════════════════════

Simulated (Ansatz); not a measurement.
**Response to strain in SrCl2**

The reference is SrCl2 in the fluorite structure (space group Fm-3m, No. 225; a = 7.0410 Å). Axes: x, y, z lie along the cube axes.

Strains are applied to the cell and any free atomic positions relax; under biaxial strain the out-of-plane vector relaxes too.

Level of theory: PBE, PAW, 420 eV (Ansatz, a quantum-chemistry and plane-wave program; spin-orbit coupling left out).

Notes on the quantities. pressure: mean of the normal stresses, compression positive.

════════════════════

Retype all of the material, exactly as written.

EXERCISE RESULT »
Simulated (Ansatz); not a measurement.
**Response to strain in SrCl2**

The reference is SrCl2 in the fluorite structure (space group Fm-3m, No. 225; a = 7.0410 Å). Axes: x, y, z lie along the cube axes.

Strains are applied to the cell and any free atomic positions relax; under biaxial strain the out-of-plane vector relaxes too.

Level of theory: PBE, PAW, 420 eV (Ansatz, a quantum-chemistry and plane-wave program; spin-orbit coupling left out).

Notes on the quantities. pressure: mean of the normal stresses, compression positive.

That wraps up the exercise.